** Work item **
Once the line containing "Computed with PBE" has been printed, stop; print every line before it exactly, starting at the top of the material below.

** Supplied data **
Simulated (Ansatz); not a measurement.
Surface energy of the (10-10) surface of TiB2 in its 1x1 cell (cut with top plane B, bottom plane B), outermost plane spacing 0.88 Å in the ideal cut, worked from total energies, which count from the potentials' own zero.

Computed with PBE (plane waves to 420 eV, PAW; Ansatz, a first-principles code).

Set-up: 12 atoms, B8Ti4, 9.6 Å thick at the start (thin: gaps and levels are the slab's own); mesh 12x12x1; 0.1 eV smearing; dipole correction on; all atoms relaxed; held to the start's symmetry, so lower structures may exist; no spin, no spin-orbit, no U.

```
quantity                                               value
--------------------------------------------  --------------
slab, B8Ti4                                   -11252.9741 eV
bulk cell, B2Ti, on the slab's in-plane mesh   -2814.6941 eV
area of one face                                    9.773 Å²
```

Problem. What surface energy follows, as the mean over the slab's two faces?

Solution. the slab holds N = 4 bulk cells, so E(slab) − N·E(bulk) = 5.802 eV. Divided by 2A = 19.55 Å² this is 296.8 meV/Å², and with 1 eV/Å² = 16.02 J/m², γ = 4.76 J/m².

** Task result **
Simulated (Ansatz); not a measurement.
Surface energy of the (10-10) surface of TiB2 in its 1x1 cell (cut with top plane B, bottom plane B), outermost plane spacing 0.88 Å in the ideal cut, worked from total energies, which count from the potentials' own zero.

Computed with PBE (plane waves to 420 eV, PAW; Ansatz, a first-principles code).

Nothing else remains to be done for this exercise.